Look through the records below for the line with "Long-wave Fourier components". Return that line and each one after it up to and including the line with "14.5 | -0.74 |", exactly.

*** Supplied data ***

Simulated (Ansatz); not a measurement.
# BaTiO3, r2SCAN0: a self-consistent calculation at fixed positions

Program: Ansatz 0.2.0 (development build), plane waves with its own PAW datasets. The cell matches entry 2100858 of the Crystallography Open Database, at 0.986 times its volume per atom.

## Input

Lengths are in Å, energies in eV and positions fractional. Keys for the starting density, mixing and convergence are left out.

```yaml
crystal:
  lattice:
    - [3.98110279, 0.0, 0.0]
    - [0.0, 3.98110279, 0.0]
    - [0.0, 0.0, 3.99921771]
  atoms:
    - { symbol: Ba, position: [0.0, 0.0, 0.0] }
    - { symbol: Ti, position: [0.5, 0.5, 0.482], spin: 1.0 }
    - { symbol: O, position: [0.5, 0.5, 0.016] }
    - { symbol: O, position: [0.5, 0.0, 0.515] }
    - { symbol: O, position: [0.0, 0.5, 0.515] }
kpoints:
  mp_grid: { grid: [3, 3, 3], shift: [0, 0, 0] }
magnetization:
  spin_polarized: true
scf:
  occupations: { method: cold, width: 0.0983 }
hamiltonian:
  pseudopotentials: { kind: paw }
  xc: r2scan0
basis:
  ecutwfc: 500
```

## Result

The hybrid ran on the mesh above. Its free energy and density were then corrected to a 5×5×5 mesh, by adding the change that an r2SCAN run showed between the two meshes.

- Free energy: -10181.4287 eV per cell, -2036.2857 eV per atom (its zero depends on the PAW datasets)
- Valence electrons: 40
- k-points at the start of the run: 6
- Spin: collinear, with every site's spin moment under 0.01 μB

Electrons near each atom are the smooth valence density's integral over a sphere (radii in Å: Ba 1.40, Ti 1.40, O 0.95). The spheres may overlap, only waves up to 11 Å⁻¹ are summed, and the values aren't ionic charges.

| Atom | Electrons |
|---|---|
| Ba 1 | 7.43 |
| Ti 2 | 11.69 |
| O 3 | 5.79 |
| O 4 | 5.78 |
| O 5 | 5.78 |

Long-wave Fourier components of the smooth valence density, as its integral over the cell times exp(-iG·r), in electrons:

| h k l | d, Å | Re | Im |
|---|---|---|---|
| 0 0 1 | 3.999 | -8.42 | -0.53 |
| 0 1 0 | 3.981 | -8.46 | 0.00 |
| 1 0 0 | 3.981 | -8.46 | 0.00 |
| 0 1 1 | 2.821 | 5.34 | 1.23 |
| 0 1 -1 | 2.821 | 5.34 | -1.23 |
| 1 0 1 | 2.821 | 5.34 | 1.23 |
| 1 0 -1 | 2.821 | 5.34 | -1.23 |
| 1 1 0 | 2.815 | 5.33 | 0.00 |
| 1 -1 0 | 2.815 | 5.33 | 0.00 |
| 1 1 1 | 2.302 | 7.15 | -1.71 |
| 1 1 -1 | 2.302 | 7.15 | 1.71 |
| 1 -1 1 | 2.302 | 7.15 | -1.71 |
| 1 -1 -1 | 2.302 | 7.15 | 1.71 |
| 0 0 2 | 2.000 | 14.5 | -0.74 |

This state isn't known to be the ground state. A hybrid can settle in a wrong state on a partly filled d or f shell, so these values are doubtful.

*** End of Supplied data ***

#### [Response]
Long-wave Fourier components of the smooth valence density, as its integral over the cell times exp(-iG·r), in electrons:

| h k l | d, Å | Re | Im |
|---|---|---|---|
| 0 0 1 | 3.999 | -8.42 | -0.53 |
| 0 1 0 | 3.981 | -8.46 | 0.00 |
| 1 0 0 | 3.981 | -8.46 | 0.00 |
| 0 1 1 | 2.821 | 5.34 | 1.23 |
| 0 1 -1 | 2.821 | 5.34 | -1.23 |
| 1 0 1 | 2.821 | 5.34 | 1.23 |
| 1 0 -1 | 2.821 | 5.34 | -1.23 |
| 1 1 0 | 2.815 | 5.33 | 0.00 |
| 1 -1 0 | 2.815 | 5.33 | 0.00 |
| 1 1 1 | 2.302 | 7.15 | -1.71 |
| 1 1 -1 | 2.302 | 7.15 | 1.71 |
| 1 -1 1 | 2.302 | 7.15 | -1.71 |
| 1 -1 -1 | 2.302 | 7.15 | 1.71 |
| 0 0 2 | 2.000 | 14.5 | -0.74 |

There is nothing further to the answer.